WORK REQUEST
Below is a block of entries; repeat exactly the lines starting at the line that contains "The cell holds" and ending at the line that contains "[Logs are printed", both included.

Segment Start: SUPPLIED RECORDS
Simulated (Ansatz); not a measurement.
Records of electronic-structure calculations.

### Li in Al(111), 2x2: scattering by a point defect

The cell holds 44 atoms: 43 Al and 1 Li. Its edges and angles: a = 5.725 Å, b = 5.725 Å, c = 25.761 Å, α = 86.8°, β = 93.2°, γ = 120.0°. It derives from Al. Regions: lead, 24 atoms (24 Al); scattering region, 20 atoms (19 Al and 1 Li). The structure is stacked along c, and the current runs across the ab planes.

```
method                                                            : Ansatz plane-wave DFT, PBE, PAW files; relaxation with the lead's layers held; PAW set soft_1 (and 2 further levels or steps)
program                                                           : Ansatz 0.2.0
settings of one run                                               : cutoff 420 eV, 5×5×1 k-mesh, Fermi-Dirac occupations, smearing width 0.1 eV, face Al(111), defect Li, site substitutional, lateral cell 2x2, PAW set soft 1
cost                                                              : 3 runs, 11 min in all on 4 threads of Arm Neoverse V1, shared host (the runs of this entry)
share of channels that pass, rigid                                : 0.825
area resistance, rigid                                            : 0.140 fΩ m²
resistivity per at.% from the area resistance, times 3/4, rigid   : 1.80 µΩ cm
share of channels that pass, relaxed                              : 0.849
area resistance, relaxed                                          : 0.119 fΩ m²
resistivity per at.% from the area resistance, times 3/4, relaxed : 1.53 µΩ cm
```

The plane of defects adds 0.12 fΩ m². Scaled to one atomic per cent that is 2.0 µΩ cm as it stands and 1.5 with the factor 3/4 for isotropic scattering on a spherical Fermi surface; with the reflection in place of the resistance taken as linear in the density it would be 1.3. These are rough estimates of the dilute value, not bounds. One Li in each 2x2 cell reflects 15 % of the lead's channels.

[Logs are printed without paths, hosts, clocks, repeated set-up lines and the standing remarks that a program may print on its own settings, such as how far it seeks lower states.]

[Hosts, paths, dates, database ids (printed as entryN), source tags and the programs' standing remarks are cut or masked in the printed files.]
Segment End: SUPPLIED RECORDS

EXERCISE ANSWER
The cell holds 44 atoms: 43 Al and 1 Li. Its edges and angles: a = 5.725 Å, b = 5.725 Å, c = 25.761 Å, α = 86.8°, β = 93.2°, γ = 120.0°. It derives from Al. Regions: lead, 24 atoms (24 Al); scattering region, 20 atoms (19 Al and 1 Li). The structure is stacked along c, and the current runs across the ab planes.

```
method                                                            : Ansatz plane-wave DFT, PBE, PAW files; relaxation with the lead's layers held; PAW set soft_1 (and 2 further levels or steps)
program                                                           : Ansatz 0.2.0
settings of one run                                               : cutoff 420 eV, 5×5×1 k-mesh, Fermi-Dirac occupations, smearing width 0.1 eV, face Al(111), defect Li, site substitutional, lateral cell 2x2, PAW set soft 1
cost                                                              : 3 runs, 11 min in all on 4 threads of Arm Neoverse V1, shared host (the runs of this entry)
share of channels that pass, rigid                                : 0.825
area resistance, rigid                                            : 0.140 fΩ m²
resistivity per at.% from the area resistance, times 3/4, rigid   : 1.80 µΩ cm
share of channels that pass, relaxed                              : 0.849
area resistance, relaxed                                          : 0.119 fΩ m²
resistivity per at.% from the area resistance, times 3/4, relaxed : 1.53 µΩ cm
```

The plane of defects adds 0.12 fΩ m². Scaled to one atomic per cent that is 2.0 µΩ cm as it stands and 1.5 with the factor 3/4 for isotropic scattering on a spherical Fermi surface; with the reflection in place of the resistance taken as linear in the density it would be 1.3. These are rough estimates of the dilute value, not bounds. One Li in each 2x2 cell reflects 15 % of the lead's channels.

[Logs are printed without paths, hosts, clocks, repeated set-up lines and the standing remarks that a program may print on its own settings, such as how far it seeks lower states.]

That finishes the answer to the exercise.